(Dataset excerpts begins)
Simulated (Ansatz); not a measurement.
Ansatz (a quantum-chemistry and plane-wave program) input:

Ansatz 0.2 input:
(Dataset excerpts ends)

▸ Work instruction:
Your task is to reproduce the records in full, without any alteration.

▸ Exercise output:
Simulated (Ansatz); not a measurement.
Ansatz (a quantum-chemistry and plane-wave program) input:

Ansatz 0.2 input:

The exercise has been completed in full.